DATASET RECORDS:
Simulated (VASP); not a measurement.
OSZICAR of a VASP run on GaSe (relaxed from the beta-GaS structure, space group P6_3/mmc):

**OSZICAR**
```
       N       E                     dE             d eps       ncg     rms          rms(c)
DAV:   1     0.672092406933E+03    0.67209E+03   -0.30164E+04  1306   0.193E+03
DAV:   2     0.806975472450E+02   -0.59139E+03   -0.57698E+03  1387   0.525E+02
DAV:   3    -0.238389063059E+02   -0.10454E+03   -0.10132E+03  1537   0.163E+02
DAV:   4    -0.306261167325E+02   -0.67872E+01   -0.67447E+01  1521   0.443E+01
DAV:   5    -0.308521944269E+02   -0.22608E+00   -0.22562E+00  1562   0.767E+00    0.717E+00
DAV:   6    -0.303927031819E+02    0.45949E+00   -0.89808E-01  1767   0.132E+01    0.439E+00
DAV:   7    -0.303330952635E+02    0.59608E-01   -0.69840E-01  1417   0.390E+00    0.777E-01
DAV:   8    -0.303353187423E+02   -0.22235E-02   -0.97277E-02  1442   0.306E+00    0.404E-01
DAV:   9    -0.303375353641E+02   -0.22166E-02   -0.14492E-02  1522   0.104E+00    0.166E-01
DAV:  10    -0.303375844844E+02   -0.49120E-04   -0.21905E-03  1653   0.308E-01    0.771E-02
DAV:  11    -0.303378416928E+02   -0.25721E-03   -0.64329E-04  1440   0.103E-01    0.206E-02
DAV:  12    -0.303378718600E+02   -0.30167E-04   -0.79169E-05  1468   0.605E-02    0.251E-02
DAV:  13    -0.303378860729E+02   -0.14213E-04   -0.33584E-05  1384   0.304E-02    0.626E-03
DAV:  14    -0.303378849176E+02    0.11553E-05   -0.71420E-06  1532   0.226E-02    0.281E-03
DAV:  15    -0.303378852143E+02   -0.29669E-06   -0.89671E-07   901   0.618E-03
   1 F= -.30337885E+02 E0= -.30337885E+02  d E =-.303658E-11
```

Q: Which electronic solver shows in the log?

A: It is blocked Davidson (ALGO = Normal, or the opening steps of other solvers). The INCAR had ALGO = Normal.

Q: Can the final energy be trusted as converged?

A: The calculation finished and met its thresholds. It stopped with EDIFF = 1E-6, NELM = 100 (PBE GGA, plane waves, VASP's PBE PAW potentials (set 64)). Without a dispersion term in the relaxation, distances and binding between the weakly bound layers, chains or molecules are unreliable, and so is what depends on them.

WORK ORDER: Print, exactly as written, the first line of the records above and each line after it until the line with "Q: Can the final", which is printed too.

TASK OUTPUT:
Simulated (VASP); not a measurement.
OSZICAR of a VASP run on GaSe (relaxed from the beta-GaS structure, space group P6_3/mmc):

**OSZICAR**
```
       N       E                     dE             d eps       ncg     rms          rms(c)
DAV:   1     0.672092406933E+03    0.67209E+03   -0.30164E+04  1306   0.193E+03
DAV:   2     0.806975472450E+02   -0.59139E+03   -0.57698E+03  1387   0.525E+02
DAV:   3    -0.238389063059E+02   -0.10454E+03   -0.10132E+03  1537   0.163E+02
DAV:   4    -0.306261167325E+02   -0.67872E+01   -0.67447E+01  1521   0.443E+01
DAV:   5    -0.308521944269E+02   -0.22608E+00   -0.22562E+00  1562   0.767E+00    0.717E+00
DAV:   6    -0.303927031819E+02    0.45949E+00   -0.89808E-01  1767   0.132E+01    0.439E+00
DAV:   7    -0.303330952635E+02    0.59608E-01   -0.69840E-01  1417   0.390E+00    0.777E-01
DAV:   8    -0.303353187423E+02   -0.22235E-02   -0.97277E-02  1442   0.306E+00    0.404E-01
DAV:   9    -0.303375353641E+02   -0.22166E-02   -0.14492E-02  1522   0.104E+00    0.166E-01
DAV:  10    -0.303375844844E+02   -0.49120E-04   -0.21905E-03  1653   0.308E-01    0.771E-02
DAV:  11    -0.303378416928E+02   -0.25721E-03   -0.64329E-04  1440   0.103E-01    0.206E-02
DAV:  12    -0.303378718600E+02   -0.30167E-04   -0.79169E-05  1468   0.605E-02    0.251E-02
DAV:  13    -0.303378860729E+02   -0.14213E-04   -0.33584E-05  1384   0.304E-02    0.626E-03
DAV:  14    -0.303378849176E+02    0.11553E-05   -0.71420E-06  1532   0.226E-02    0.281E-03
DAV:  15    -0.303378852143E+02   -0.29669E-06   -0.89671E-07   901   0.618E-03
   1 F= -.30337885E+02 E0= -.30337885E+02  d E =-.303658E-11
```

Q: Which electronic solver shows in the log?

A: It is blocked Davidson (ALGO = Normal, or the opening steps of other solvers). The INCAR had ALGO = Normal.

Q: Can the final energy be trusted as converged?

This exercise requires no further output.